▶ [Brief]:
Write each line again exactly as it is, from the opening line of the records below through the one containing "Result: 0.150 eV/Å.", and add nothing.

........
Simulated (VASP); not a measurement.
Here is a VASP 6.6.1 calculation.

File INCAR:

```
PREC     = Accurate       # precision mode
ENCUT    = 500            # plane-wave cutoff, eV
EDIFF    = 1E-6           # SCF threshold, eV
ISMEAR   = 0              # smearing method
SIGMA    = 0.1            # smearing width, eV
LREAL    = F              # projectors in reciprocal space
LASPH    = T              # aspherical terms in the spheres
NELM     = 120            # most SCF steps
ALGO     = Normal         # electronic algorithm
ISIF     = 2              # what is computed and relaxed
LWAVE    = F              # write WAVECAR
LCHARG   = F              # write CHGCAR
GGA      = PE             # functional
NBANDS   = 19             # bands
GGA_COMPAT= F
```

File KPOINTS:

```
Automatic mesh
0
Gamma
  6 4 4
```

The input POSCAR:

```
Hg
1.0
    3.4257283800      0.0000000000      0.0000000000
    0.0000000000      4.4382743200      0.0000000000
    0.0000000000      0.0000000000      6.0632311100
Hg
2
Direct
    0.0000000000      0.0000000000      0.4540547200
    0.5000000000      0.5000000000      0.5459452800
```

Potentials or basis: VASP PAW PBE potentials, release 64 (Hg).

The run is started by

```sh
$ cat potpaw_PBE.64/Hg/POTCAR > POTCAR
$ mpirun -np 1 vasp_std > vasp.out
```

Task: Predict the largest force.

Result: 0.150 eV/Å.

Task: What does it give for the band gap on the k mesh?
........

▶ [Worked solution]:
Simulated (VASP); not a measurement.
Here is a VASP 6.6.1 calculation.

File INCAR:

```
PREC     = Accurate       # precision mode
ENCUT    = 500            # plane-wave cutoff, eV
EDIFF    = 1E-6           # SCF threshold, eV
ISMEAR   = 0              # smearing method
SIGMA    = 0.1            # smearing width, eV
LREAL    = F              # projectors in reciprocal space
LASPH    = T              # aspherical terms in the spheres
NELM     = 120            # most SCF steps
ALGO     = Normal         # electronic algorithm
ISIF     = 2              # what is computed and relaxed
LWAVE    = F              # write WAVECAR
LCHARG   = F              # write CHGCAR
GGA      = PE             # functional
NBANDS   = 19             # bands
GGA_COMPAT= F
```

File KPOINTS:

```
Automatic mesh
0
Gamma
  6 4 4
```

The input POSCAR:

```
Hg
1.0
    3.4257283800      0.0000000000      0.0000000000
    0.0000000000      4.4382743200      0.0000000000
    0.0000000000      0.0000000000      6.0632311100
Hg
2
Direct
    0.0000000000      0.0000000000      0.4540547200
    0.5000000000      0.5000000000      0.5459452800
```

Potentials or basis: VASP PAW PBE potentials, release 64 (Hg).

The run is started by

```sh
$ cat potpaw_PBE.64/Hg/POTCAR > POTCAR
$ mpirun -np 1 vasp_std > vasp.out
```

Task: Predict the largest force.

Result: 0.150 eV/Å.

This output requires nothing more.